[Start of section]

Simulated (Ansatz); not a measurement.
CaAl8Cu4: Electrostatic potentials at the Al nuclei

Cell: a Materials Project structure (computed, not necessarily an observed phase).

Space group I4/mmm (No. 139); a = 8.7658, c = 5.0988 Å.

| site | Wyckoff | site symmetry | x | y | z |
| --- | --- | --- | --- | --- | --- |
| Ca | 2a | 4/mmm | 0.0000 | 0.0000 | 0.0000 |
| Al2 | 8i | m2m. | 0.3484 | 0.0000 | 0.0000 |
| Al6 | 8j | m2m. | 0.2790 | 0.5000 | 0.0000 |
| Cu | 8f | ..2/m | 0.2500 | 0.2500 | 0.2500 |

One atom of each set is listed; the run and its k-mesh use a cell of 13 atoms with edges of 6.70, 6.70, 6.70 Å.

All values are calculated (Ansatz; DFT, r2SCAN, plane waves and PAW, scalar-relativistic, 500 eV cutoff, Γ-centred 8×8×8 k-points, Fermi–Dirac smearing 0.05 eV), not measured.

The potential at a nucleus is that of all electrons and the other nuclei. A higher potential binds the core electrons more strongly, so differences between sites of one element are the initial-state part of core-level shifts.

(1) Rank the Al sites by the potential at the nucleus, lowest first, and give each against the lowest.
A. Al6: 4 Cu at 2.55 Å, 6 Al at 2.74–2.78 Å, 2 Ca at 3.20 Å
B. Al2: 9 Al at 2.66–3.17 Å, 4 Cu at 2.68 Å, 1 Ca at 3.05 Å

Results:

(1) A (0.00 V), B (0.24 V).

[End of section]

■ **Exercise**
The line with "0.2500 | 0.2500 |" is the last to include; transcribe exactly every line from the top of the material above down to it.

■ **Written reply**
Simulated (Ansatz); not a measurement.
CaAl8Cu4: Electrostatic potentials at the Al nuclei

Cell: a Materials Project structure (computed, not necessarily an observed phase).

Space group I4/mmm (No. 139); a = 8.7658, c = 5.0988 Å.

| site | Wyckoff | site symmetry | x | y | z |
| --- | --- | --- | --- | --- | --- |
| Ca | 2a | 4/mmm | 0.0000 | 0.0000 | 0.0000 |
| Al2 | 8i | m2m. | 0.3484 | 0.0000 | 0.0000 |
| Al6 | 8j | m2m. | 0.2790 | 0.5000 | 0.0000 |
| Cu | 8f | ..2/m | 0.2500 | 0.2500 | 0.2500 |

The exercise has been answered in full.